Start of Dataset extract

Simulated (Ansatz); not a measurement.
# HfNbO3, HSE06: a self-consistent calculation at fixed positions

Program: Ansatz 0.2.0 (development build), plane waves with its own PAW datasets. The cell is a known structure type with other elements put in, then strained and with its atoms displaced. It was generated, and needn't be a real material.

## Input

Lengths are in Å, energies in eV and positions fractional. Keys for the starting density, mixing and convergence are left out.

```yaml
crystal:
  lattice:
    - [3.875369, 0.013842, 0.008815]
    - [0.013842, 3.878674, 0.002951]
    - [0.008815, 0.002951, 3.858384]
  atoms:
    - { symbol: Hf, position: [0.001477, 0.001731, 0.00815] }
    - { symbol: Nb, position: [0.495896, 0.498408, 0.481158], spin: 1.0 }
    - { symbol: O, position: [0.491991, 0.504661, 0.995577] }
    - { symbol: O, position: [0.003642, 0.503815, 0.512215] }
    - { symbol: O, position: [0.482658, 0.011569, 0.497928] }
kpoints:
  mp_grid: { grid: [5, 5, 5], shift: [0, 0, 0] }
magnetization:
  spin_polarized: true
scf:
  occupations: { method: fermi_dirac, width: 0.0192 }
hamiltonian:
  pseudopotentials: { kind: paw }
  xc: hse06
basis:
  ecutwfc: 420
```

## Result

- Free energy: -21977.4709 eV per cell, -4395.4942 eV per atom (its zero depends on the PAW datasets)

End of Dataset extract

▶ Requirement
The listing above is to be transcribed exactly. Include every line.

▶ Exercise solution
Simulated (Ansatz); not a measurement.
# HfNbO3, HSE06: a self-consistent calculation at fixed positions

Program: Ansatz 0.2.0 (development build), plane waves with its own PAW datasets. The cell is a known structure type with other elements put in, then strained and with its atoms displaced. It was generated, and needn't be a real material.

## Input

Lengths are in Å, energies in eV and positions fractional. Keys for the starting density, mixing and convergence are left out.

```yaml
crystal:
  lattice:
    - [3.875369, 0.013842, 0.008815]
    - [0.013842, 3.878674, 0.002951]
    - [0.008815, 0.002951, 3.858384]
  atoms:
    - { symbol: Hf, position: [0.001477, 0.001731, 0.00815] }
    - { symbol: Nb, position: [0.495896, 0.498408, 0.481158], spin: 1.0 }
    - { symbol: O, position: [0.491991, 0.504661, 0.995577] }
    - { symbol: O, position: [0.003642, 0.503815, 0.512215] }
    - { symbol: O, position: [0.482658, 0.011569, 0.497928] }
kpoints:
  mp_grid: { grid: [5, 5, 5], shift: [0, 0, 0] }
magnetization:
  spin_polarized: true
scf:
  occupations: { method: fermi_dirac, width: 0.0192 }
hamiltonian:
  pseudopotentials: { kind: paw }
  xc: hse06
basis:
  ecutwfc: 420
```

## Result

- Free energy: -21977.4709 eV per cell, -4395.4942 eV per atom (its zero depends on the PAW datasets)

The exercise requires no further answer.